■ ■ ■
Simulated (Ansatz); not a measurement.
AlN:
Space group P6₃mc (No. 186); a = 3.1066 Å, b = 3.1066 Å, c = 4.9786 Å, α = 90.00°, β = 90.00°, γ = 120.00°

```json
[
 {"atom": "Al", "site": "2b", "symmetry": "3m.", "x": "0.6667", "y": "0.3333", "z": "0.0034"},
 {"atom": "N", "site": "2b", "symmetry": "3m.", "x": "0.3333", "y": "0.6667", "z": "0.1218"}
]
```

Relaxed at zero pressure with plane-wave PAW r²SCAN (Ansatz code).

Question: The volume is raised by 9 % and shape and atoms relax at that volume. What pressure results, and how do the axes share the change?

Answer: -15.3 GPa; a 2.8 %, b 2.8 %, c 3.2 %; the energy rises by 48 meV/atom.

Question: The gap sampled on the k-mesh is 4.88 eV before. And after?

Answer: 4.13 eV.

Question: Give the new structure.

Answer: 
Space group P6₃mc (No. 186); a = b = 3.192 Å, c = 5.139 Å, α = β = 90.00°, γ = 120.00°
■ ■ ■

WORK ORDER:
In full and word for word, output the entries.

ANSWER AREA:
Simulated (Ansatz); not a measurement.
AlN:
Space group P6₃mc (No. 186); a = 3.1066 Å, b = 3.1066 Å, c = 4.9786 Å, α = 90.00°, β = 90.00°, γ = 120.00°

```json
[
 {"atom": "Al", "site": "2b", "symmetry": "3m.", "x": "0.6667", "y": "0.3333", "z": "0.0034"},
 {"atom": "N", "site": "2b", "symmetry": "3m.", "x": "0.3333", "y": "0.6667", "z": "0.1218"}
]
```

Relaxed at zero pressure with plane-wave PAW r²SCAN (Ansatz code).

Question: The volume is raised by 9 % and shape and atoms relax at that volume. What pressure results, and how do the axes share the change?

Answer: -15.3 GPa; a 2.8 %, b 2.8 %, c 3.2 %; the energy rises by 48 meV/atom.

Question: The gap sampled on the k-mesh is 4.88 eV before. And after?

Answer: 4.13 eV.

Question: Give the new structure.

Answer: 
Space group P6₃mc (No. 186); a = b = 3.192 Å, c = 5.139 Å, α = β = 90.00°, γ = 120.00°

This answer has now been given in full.